____ LISTED RECORDS

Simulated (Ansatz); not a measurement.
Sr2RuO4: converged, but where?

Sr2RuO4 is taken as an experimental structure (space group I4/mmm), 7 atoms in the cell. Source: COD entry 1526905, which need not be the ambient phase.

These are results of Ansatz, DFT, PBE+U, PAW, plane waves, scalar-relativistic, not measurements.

________

ASSIGNMENT — Return the lines of the listing above exactly as they appear, starting with the first and stopping after the line that holds "Sr2RuO4 is taken".

TASK RESULT —
Simulated (Ansatz); not a measurement.
Sr2RuO4: converged, but where?

Sr2RuO4 is taken as an experimental structure (space group I4/mmm), 7 atoms in the cell. Source: COD entry 1526905, which need not be the ambient phase.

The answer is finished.